- BRIEF -
From the listing below, copy only the lines running from the line that contains "Problem. Work out" to the line that contains "Note: an element", both included.

* * * *
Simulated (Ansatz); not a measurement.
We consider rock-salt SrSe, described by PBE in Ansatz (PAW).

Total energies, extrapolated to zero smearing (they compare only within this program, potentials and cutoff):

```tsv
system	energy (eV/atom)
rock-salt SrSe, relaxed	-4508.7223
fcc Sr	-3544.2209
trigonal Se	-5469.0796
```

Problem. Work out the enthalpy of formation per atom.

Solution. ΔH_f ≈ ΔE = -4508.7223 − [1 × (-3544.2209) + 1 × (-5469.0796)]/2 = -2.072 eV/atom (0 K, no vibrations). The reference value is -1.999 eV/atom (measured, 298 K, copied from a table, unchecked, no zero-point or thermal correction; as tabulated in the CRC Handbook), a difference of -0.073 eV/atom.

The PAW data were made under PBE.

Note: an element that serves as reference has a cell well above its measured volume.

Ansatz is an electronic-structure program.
* * * *

- EXERCISE ANSWER -
Problem. Work out the enthalpy of formation per atom.

Solution. ΔH_f ≈ ΔE = -4508.7223 − [1 × (-3544.2209) + 1 × (-5469.0796)]/2 = -2.072 eV/atom (0 K, no vibrations). The reference value is -1.999 eV/atom (measured, 298 K, copied from a table, unchecked, no zero-point or thermal correction; as tabulated in the CRC Handbook), a difference of -0.073 eV/atom.

The PAW data were made under PBE.

Note: an element that serves as reference has a cell well above its measured volume.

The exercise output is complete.